• Brief: Look at the entries below and restate word for word the lines from the first through the one that has "Born–Oppenheimer molecular dynamics".

Start of Data

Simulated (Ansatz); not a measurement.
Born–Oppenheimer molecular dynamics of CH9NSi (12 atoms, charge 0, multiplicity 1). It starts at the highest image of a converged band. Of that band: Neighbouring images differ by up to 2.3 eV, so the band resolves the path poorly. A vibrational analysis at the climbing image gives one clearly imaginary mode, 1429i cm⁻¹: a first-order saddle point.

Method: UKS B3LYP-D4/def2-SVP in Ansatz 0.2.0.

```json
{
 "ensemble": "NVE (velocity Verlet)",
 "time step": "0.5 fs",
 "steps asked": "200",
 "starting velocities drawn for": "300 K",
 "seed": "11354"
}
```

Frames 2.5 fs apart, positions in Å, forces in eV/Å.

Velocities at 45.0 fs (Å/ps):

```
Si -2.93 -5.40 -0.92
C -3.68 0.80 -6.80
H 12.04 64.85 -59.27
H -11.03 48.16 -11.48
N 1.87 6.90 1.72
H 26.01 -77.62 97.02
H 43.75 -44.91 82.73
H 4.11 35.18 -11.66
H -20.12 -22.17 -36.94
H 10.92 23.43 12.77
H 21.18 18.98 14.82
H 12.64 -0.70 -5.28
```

End of Data

• Worked solution:
Simulated (Ansatz); not a measurement.
Born–Oppenheimer molecular dynamics of CH9NSi (12 atoms, charge 0, multiplicity 1). It starts at the highest image of a converged band. Of that band: Neighbouring images differ by up to 2.3 eV, so the band resolves the path poorly. A vibrational analysis at the climbing image gives one clearly imaginary mode, 1429i cm⁻¹: a first-order saddle point.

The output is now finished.